---------- PROVIDED DATA ----------

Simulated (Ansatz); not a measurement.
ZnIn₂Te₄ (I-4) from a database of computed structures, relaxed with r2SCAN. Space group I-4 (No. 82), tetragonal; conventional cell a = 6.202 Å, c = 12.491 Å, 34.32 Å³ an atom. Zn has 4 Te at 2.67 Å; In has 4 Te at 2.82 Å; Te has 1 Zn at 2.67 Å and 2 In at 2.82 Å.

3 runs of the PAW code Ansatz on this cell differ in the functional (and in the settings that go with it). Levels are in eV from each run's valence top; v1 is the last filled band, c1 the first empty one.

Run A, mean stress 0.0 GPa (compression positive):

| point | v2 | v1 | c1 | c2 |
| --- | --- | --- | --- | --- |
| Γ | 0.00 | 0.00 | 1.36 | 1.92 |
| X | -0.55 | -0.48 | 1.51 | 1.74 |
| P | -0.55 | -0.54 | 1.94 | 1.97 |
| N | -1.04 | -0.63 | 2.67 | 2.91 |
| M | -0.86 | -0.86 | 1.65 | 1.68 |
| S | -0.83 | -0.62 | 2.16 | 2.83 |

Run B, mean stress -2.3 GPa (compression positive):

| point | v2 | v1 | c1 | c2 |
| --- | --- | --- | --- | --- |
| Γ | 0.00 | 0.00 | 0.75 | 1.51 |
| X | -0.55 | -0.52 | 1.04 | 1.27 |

----------

**REQUIREMENT**
Each entry above must be retyped exactly.

**RESPONSE BOX**
Simulated (Ansatz); not a measurement.
ZnIn₂Te₄ (I-4) from a database of computed structures, relaxed with r2SCAN. Space group I-4 (No. 82), tetragonal; conventional cell a = 6.202 Å, c = 12.491 Å, 34.32 Å³ an atom. Zn has 4 Te at 2.67 Å; In has 4 Te at 2.82 Å; Te has 1 Zn at 2.67 Å and 2 In at 2.82 Å.

3 runs of the PAW code Ansatz on this cell differ in the functional (and in the settings that go with it). Levels are in eV from each run's valence top; v1 is the last filled band, c1 the first empty one.

Run A, mean stress 0.0 GPa (compression positive):

| point | v2 | v1 | c1 | c2 |
| --- | --- | --- | --- | --- |
| Γ | 0.00 | 0.00 | 1.36 | 1.92 |
| X | -0.55 | -0.48 | 1.51 | 1.74 |
| P | -0.55 | -0.54 | 1.94 | 1.97 |
| N | -1.04 | -0.63 | 2.67 | 2.91 |
| M | -0.86 | -0.86 | 1.65 | 1.68 |
| S | -0.83 | -0.62 | 2.16 | 2.83 |

Run B, mean stress -2.3 GPa (compression positive):

| point | v2 | v1 | c1 | c2 |
| --- | --- | --- | --- | --- |
| Γ | 0.00 | 0.00 | 0.75 | 1.51 |
| X | -0.55 | -0.52 | 1.04 | 1.27 |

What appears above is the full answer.